##### DATA UNDER STUDY #####

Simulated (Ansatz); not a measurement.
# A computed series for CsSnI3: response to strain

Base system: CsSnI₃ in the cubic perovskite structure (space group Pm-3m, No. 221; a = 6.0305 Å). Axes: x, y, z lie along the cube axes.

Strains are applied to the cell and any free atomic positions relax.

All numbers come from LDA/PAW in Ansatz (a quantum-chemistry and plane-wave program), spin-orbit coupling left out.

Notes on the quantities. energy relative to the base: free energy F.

#####

- REQUIREMENT: Write the data out once more. Keep every word the same.

- PROBLEM SOLUTION:
Simulated (Ansatz); not a measurement.
# A computed series for CsSnI3: response to strain

Base system: CsSnI₃ in the cubic perovskite structure (space group Pm-3m, No. 221; a = 6.0305 Å). Axes: x, y, z lie along the cube axes.

Strains are applied to the cell and any free atomic positions relax.

All numbers come from LDA/PAW in Ansatz (a quantum-chemistry and plane-wave program), spin-orbit coupling left out.

Notes on the quantities. energy relative to the base: free energy F.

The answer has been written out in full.